========

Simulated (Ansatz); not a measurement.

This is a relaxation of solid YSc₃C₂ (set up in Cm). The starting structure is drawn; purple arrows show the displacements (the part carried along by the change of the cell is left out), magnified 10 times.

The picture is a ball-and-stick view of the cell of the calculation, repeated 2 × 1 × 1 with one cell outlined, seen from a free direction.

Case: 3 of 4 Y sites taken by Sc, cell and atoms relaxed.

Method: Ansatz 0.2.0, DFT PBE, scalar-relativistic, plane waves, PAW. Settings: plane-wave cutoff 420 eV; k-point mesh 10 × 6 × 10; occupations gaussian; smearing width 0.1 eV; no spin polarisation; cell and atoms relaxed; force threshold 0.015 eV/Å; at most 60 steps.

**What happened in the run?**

========

WORK REQUEST ▸
Please print the records above exactly from their first line. End with the line containing "The picture is", and include it.

WRITTEN RESPONSE ▸
Simulated (Ansatz); not a measurement.

This is a relaxation of solid YSc₃C₂ (set up in Cm). The starting structure is drawn; purple arrows show the displacements (the part carried along by the change of the cell is left out), magnified 10 times.

The picture is a ball-and-stick view of the cell of the calculation, repeated 2 × 1 × 1 with one cell outlined, seen from a free direction.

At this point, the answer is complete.